-----

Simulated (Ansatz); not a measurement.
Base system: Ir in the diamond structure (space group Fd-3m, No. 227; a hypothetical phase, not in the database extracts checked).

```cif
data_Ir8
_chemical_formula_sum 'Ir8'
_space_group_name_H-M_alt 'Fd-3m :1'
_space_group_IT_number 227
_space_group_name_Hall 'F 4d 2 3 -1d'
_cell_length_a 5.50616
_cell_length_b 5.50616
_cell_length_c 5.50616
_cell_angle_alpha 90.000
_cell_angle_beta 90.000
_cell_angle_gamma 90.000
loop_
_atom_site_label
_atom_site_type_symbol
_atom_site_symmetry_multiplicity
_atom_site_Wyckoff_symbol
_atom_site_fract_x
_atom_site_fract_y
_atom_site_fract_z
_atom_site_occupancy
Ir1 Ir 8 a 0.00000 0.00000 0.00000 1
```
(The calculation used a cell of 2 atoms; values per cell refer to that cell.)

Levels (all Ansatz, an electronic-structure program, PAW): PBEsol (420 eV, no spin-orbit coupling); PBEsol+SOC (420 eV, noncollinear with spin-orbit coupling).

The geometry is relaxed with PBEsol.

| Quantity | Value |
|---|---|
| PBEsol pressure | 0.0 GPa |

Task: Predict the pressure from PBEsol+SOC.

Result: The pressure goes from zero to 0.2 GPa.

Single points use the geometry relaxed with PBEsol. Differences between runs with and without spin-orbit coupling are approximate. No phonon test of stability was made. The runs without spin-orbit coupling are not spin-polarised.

-----

In the entries above, one line contains "Levels (all Ansatz, an" and another contains "Result: The pressure". Reproduce exactly those two lines and the lines between them, nothing else.

Levels (all Ansatz, an electronic-structure program, PAW): PBEsol (420 eV, no spin-orbit coupling); PBEsol+SOC (420 eV, noncollinear with spin-orbit coupling).

The geometry is relaxed with PBEsol.

| Quantity | Value |
|---|---|
| PBEsol pressure | 0.0 GPa |

Task: Predict the pressure from PBEsol+SOC.

Result: The pressure goes from zero to 0.2 GPa.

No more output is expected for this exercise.